• WORK ITEM: Please copy the lines below exactly, from the first one through the line showing "Attenuation lengths: 1.32".

• DATASET RECORDS:
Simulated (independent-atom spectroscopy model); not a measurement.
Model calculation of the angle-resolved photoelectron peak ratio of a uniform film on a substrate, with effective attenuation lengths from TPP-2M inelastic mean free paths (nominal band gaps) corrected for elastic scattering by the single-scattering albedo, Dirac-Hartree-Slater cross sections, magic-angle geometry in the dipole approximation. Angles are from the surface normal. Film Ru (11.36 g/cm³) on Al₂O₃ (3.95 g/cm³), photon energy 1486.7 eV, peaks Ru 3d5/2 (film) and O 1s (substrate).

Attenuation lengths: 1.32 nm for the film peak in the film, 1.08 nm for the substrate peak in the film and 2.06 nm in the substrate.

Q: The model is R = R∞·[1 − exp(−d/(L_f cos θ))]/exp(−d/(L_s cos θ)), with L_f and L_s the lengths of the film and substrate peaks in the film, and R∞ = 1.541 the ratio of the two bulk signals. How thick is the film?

• EXPECTED ANSWER:
Simulated (independent-atom spectroscopy model); not a measurement.
Model calculation of the angle-resolved photoelectron peak ratio of a uniform film on a substrate, with effective attenuation lengths from TPP-2M inelastic mean free paths (nominal band gaps) corrected for elastic scattering by the single-scattering albedo, Dirac-Hartree-Slater cross sections, magic-angle geometry in the dipole approximation. Angles are from the surface normal. Film Ru (11.36 g/cm³) on Al₂O₃ (3.95 g/cm³), photon energy 1486.7 eV, peaks Ru 3d5/2 (film) and O 1s (substrate).

Attenuation lengths: 1.32 nm for the film peak in the film, 1.08 nm for the substrate peak in the film and 2.06 nm in the substrate.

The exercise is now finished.